▸ **WORK INSTRUCTION**:
Repeat only the lines below from the one containing "The rows of" through the one containing "Task: Give the", inclusive, exactly as written.

▸ **INFORMATION**:
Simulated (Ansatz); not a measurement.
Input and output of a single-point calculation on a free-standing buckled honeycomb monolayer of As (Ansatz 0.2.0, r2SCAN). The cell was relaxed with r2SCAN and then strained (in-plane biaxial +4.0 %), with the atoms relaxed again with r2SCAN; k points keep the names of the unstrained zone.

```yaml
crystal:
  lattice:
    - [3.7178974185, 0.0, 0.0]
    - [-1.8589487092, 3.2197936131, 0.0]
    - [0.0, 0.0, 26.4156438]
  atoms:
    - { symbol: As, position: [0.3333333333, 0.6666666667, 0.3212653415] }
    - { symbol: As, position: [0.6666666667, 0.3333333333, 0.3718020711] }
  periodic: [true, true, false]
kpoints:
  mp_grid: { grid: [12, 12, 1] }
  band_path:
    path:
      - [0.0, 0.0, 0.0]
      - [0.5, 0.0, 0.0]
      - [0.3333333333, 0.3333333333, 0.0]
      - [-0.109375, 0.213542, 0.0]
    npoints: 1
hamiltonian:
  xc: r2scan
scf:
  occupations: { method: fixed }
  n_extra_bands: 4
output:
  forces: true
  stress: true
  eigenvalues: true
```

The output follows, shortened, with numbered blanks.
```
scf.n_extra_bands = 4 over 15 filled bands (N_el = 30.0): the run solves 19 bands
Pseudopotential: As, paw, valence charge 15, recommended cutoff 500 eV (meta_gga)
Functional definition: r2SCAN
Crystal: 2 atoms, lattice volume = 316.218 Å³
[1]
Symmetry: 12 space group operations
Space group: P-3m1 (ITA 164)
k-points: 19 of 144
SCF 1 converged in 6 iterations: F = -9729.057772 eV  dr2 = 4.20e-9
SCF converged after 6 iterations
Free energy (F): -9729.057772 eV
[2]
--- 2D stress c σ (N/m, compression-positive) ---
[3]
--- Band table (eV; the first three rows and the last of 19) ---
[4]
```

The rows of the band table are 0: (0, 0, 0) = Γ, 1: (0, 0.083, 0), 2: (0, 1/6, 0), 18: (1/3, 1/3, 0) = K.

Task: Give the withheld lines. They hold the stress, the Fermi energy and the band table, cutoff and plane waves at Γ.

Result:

▸ **RESPONSE BOX**:
The rows of the band table are 0: (0, 0, 0) = Γ, 1: (0, 0.083, 0), 2: (0, 1/6, 0), 18: (1/3, 1/3, 0) = K.

Task: Give the withheld lines. They hold the stress, the Fermi energy and the band table, cutoff and plane waves at Γ.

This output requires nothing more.